> _Extracted material_:
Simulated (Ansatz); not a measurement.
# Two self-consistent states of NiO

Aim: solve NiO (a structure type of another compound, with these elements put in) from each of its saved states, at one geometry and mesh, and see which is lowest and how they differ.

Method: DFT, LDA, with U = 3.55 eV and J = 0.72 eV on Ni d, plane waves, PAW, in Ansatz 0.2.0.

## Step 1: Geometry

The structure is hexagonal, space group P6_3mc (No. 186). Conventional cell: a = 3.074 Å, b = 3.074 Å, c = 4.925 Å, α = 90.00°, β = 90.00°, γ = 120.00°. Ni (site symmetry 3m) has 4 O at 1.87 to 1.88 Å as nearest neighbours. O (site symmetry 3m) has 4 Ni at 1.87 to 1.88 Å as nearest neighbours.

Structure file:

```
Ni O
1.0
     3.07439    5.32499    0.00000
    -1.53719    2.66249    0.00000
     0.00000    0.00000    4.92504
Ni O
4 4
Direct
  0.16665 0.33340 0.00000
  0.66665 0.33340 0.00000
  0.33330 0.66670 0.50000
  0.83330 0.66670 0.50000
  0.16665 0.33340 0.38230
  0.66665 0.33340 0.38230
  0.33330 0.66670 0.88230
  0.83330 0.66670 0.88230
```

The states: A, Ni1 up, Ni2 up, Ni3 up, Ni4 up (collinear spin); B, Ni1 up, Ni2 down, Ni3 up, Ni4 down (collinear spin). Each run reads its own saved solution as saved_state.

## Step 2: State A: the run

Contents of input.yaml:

> _Action item_:
Set down only the lines above that fall between the line holding "Method: DFT, LDA, with" and the line holding "## Step 2: State A: the run", inclusive, keeping each exact.

> _Written solution_:
Method: DFT, LDA, with U = 3.55 eV and J = 0.72 eV on Ni d, plane waves, PAW, in Ansatz 0.2.0.

## Step 1: Geometry

The structure is hexagonal, space group P6_3mc (No. 186). Conventional cell: a = 3.074 Å, b = 3.074 Å, c = 4.925 Å, α = 90.00°, β = 90.00°, γ = 120.00°. Ni (site symmetry 3m) has 4 O at 1.87 to 1.88 Å as nearest neighbours. O (site symmetry 3m) has 4 Ni at 1.87 to 1.88 Å as nearest neighbours.

Structure file:

```
Ni O
1.0
     3.07439    5.32499    0.00000
    -1.53719    2.66249    0.00000
     0.00000    0.00000    4.92504
Ni O
4 4
Direct
  0.16665 0.33340 0.00000
  0.66665 0.33340 0.00000
  0.33330 0.66670 0.50000
  0.83330 0.66670 0.50000
  0.16665 0.33340 0.38230
  0.66665 0.33340 0.38230
  0.33330 0.66670 0.88230
  0.83330 0.66670 0.88230
```

The states: A, Ni1 up, Ni2 up, Ni3 up, Ni4 up (collinear spin); B, Ni1 up, Ni2 down, Ni3 up, Ni4 down (collinear spin). Each run reads its own saved solution as saved_state.

## Step 2: State A: the run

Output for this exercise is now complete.